* ACTION ITEM
Nothing but the lines from the one containing "MP2, CCSD, CCSD(T)." through the one containing "Correlated methods freeze", both included, should be given again, each exactly as written below.

* DATA RECORDS
<<<<
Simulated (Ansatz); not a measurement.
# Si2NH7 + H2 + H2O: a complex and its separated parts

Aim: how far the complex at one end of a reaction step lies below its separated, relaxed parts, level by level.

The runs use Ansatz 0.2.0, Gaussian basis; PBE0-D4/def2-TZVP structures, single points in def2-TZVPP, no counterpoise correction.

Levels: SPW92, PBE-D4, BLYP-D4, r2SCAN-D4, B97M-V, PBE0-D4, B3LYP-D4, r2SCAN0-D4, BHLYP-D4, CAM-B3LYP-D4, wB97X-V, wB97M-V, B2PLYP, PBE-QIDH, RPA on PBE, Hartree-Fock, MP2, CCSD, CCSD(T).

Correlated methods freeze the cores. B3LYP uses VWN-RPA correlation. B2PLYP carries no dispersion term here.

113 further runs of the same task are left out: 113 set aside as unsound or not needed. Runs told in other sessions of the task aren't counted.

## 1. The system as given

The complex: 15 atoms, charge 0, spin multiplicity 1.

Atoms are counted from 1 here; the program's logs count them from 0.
>>>>

* TASK SOLUTION
Levels: SPW92, PBE-D4, BLYP-D4, r2SCAN-D4, B97M-V, PBE0-D4, B3LYP-D4, r2SCAN0-D4, BHLYP-D4, CAM-B3LYP-D4, wB97X-V, wB97M-V, B2PLYP, PBE-QIDH, RPA on PBE, Hartree-Fock, MP2, CCSD, CCSD(T).

Correlated methods freeze the cores. B3LYP uses VWN-RPA correlation. B2PLYP carries no dispersion term here.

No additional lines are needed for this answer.